**Given data**
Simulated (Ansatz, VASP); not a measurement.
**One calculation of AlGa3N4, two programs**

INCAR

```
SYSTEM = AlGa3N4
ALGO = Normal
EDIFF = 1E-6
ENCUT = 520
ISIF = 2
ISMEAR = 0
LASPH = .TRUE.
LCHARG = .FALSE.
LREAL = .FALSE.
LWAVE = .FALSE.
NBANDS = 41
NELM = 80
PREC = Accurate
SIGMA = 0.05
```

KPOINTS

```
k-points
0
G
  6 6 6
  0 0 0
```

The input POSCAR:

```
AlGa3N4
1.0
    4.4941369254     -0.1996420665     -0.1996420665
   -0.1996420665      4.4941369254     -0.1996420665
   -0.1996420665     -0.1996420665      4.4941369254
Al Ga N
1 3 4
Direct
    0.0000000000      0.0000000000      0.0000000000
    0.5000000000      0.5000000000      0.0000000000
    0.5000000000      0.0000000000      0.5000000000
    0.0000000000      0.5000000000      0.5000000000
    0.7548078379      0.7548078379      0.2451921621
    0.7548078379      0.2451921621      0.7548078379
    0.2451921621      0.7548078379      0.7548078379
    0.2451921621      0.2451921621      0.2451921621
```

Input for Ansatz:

**Requirement**
Recreate the listing exactly, so that each entry reads as before.

**Result**
Simulated (Ansatz, VASP); not a measurement.
**One calculation of AlGa3N4, two programs**

INCAR

```
SYSTEM = AlGa3N4
ALGO = Normal
EDIFF = 1E-6
ENCUT = 520
ISIF = 2
ISMEAR = 0
LASPH = .TRUE.
LCHARG = .FALSE.
LREAL = .FALSE.
LWAVE = .FALSE.
NBANDS = 41
NELM = 80
PREC = Accurate
SIGMA = 0.05
```

KPOINTS

```
k-points
0
G
  6 6 6
  0 0 0
```

The input POSCAR:

```
AlGa3N4
1.0
    4.4941369254     -0.1996420665     -0.1996420665
   -0.1996420665      4.4941369254     -0.1996420665
   -0.1996420665     -0.1996420665      4.4941369254
Al Ga N
1 3 4
Direct
    0.0000000000      0.0000000000      0.0000000000
    0.5000000000      0.5000000000      0.0000000000
    0.5000000000      0.0000000000      0.5000000000
    0.0000000000      0.5000000000      0.5000000000
    0.7548078379      0.7548078379      0.2451921621
    0.7548078379      0.2451921621      0.7548078379
    0.2451921621      0.7548078379      0.7548078379
    0.2451921621      0.2451921621      0.2451921621
```

Input for Ansatz:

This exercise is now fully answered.